> _Assigned task_
A faithful, complete copy of the records is required.

> _Supplied entries_
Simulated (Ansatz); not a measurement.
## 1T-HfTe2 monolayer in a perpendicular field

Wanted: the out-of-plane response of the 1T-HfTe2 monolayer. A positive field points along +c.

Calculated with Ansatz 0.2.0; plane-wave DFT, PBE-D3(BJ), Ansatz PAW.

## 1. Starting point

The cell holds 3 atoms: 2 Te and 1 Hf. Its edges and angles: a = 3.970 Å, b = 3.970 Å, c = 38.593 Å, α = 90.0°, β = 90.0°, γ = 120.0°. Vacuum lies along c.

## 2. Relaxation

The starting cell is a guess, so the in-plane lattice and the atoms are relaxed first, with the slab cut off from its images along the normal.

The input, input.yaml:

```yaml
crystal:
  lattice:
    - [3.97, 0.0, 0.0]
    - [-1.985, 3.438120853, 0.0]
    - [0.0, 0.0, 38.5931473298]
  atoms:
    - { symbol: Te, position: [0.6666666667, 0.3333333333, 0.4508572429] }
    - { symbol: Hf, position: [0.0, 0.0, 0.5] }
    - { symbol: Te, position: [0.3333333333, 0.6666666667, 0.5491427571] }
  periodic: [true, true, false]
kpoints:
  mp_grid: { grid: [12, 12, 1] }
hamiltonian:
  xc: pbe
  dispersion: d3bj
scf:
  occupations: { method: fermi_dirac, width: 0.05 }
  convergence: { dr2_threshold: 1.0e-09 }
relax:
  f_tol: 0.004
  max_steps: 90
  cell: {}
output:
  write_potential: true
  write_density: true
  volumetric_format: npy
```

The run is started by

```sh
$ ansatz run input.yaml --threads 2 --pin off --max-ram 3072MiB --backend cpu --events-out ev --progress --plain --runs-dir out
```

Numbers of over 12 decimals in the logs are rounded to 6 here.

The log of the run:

> _Your solution_
Simulated (Ansatz); not a measurement.
## 1T-HfTe2 monolayer in a perpendicular field

Wanted: the out-of-plane response of the 1T-HfTe2 monolayer. A positive field points along +c.

Calculated with Ansatz 0.2.0; plane-wave DFT, PBE-D3(BJ), Ansatz PAW.

## 1. Starting point

The cell holds 3 atoms: 2 Te and 1 Hf. Its edges and angles: a = 3.970 Å, b = 3.970 Å, c = 38.593 Å, α = 90.0°, β = 90.0°, γ = 120.0°. Vacuum lies along c.

## 2. Relaxation

The starting cell is a guess, so the in-plane lattice and the atoms are relaxed first, with the slab cut off from its images along the normal.

The input, input.yaml:

```yaml
crystal:
  lattice:
    - [3.97, 0.0, 0.0]
    - [-1.985, 3.438120853, 0.0]
    - [0.0, 0.0, 38.5931473298]
  atoms:
    - { symbol: Te, position: [0.6666666667, 0.3333333333, 0.4508572429] }
    - { symbol: Hf, position: [0.0, 0.0, 0.5] }
    - { symbol: Te, position: [0.3333333333, 0.6666666667, 0.5491427571] }
  periodic: [true, true, false]
kpoints:
  mp_grid: { grid: [12, 12, 1] }
hamiltonian:
  xc: pbe
  dispersion: d3bj
scf:
  occupations: { method: fermi_dirac, width: 0.05 }
  convergence: { dr2_threshold: 1.0e-09 }
relax:
  f_tol: 0.004
  max_steps: 90
  cell: {}
output:
  write_potential: true
  write_density: true
  volumetric_format: npy
```

The run is started by

```sh
$ ansatz run input.yaml --threads 2 --pin off --max-ram 3072MiB --backend cpu --events-out ev --progress --plain --runs-dir out
```

Numbers of over 12 decimals in the logs are rounded to 6 here.

The log of the run:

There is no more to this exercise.